*WORK REQUEST*: Could you set down every record below exactly as it appears?

┌─ DATASET RECORDS

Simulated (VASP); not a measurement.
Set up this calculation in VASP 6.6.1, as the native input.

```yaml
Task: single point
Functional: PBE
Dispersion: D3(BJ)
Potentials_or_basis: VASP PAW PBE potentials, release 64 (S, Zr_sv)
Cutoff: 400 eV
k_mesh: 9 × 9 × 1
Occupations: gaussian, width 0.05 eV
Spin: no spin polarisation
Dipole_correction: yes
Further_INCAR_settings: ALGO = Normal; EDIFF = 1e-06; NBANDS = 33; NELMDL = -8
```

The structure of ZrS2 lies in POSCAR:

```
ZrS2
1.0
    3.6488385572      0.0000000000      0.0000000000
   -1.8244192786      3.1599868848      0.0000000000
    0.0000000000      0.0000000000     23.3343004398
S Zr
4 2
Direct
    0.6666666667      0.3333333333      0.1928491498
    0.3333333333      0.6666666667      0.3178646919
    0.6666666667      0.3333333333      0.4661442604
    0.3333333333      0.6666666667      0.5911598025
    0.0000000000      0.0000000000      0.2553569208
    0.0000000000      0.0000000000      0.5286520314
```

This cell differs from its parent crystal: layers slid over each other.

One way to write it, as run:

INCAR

└─

*RESULT*:
Simulated (VASP); not a measurement.
Set up this calculation in VASP 6.6.1, as the native input.

```yaml
Task: single point
Functional: PBE
Dispersion: D3(BJ)
Potentials_or_basis: VASP PAW PBE potentials, release 64 (S, Zr_sv)
Cutoff: 400 eV
k_mesh: 9 × 9 × 1
Occupations: gaussian, width 0.05 eV
Spin: no spin polarisation
Dipole_correction: yes
Further_INCAR_settings: ALGO = Normal; EDIFF = 1e-06; NBANDS = 33; NELMDL = -8
```

The structure of ZrS2 lies in POSCAR:

```
ZrS2
1.0
    3.6488385572      0.0000000000      0.0000000000
   -1.8244192786      3.1599868848      0.0000000000
    0.0000000000      0.0000000000     23.3343004398
S Zr
4 2
Direct
    0.6666666667      0.3333333333      0.1928491498
    0.3333333333      0.6666666667      0.3178646919
    0.6666666667      0.3333333333      0.4661442604
    0.3333333333      0.6666666667      0.5911598025
    0.0000000000      0.0000000000      0.2553569208
    0.0000000000      0.0000000000      0.5286520314
```

This cell differs from its parent crystal: layers slid over each other.

One way to write it, as run:

INCAR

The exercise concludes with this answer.